Brief =>
Repeat the entries that follow, exactly as they are written.

Extracted material Start Marker
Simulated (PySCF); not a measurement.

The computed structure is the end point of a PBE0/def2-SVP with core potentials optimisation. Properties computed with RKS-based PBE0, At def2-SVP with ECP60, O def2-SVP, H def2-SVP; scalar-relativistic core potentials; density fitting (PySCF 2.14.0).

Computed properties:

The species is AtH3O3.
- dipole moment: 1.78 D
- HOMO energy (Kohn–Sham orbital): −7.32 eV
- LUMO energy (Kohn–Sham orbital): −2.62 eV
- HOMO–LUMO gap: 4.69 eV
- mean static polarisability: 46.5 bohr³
Extracted material End Marker

Worked solution =>
Simulated (PySCF); not a measurement.

The computed structure is the end point of a PBE0/def2-SVP with core potentials optimisation. Properties computed with RKS-based PBE0, At def2-SVP with ECP60, O def2-SVP, H def2-SVP; scalar-relativistic core potentials; density fitting (PySCF 2.14.0).

Computed properties:

The species is AtH3O3.
- dipole moment: 1.78 D
- HOMO energy (Kohn–Sham orbital): −7.32 eV
- LUMO energy (Kohn–Sham orbital): −2.62 eV
- HOMO–LUMO gap: 4.69 eV
- mean static polarisability: 46.5 bohr³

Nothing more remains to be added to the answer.